------ PROVIDED MATERIAL ------

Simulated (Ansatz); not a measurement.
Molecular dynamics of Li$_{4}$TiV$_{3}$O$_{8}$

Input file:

------

#### ACTION ITEM
Every line in the material must be repeated verbatim.

#### RESPONSE AREA
Simulated (Ansatz); not a measurement.
Molecular dynamics of Li$_{4}$TiV$_{3}$O$_{8}$

Input file:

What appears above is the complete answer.